WORK ITEM: Retype the data below, every word of it, exactly.

MATERIAL SHOWN:
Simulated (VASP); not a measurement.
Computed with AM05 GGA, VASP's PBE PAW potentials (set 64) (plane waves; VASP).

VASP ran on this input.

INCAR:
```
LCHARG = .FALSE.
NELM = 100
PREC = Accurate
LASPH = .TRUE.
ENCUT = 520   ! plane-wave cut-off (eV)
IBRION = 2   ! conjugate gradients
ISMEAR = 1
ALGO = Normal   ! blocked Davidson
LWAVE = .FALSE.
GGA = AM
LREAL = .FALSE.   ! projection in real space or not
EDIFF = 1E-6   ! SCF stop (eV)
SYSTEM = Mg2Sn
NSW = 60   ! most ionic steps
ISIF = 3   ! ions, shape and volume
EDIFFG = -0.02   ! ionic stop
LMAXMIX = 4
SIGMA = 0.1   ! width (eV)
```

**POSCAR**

EXERCISE RESULT:
Simulated (VASP); not a measurement.
Computed with AM05 GGA, VASP's PBE PAW potentials (set 64) (plane waves; VASP).

VASP ran on this input.

INCAR:
```
LCHARG = .FALSE.
NELM = 100
PREC = Accurate
LASPH = .TRUE.
ENCUT = 520   ! plane-wave cut-off (eV)
IBRION = 2   ! conjugate gradients
ISMEAR = 1
ALGO = Normal   ! blocked Davidson
LWAVE = .FALSE.
GGA = AM
LREAL = .FALSE.   ! projection in real space or not
EDIFF = 1E-6   ! SCF stop (eV)
SYSTEM = Mg2Sn
NSW = 60   ! most ionic steps
ISIF = 3   ! ions, shape and volume
EDIFFG = -0.02   ! ionic stop
LMAXMIX = 4
SIGMA = 0.1   ! width (eV)
```

**POSCAR**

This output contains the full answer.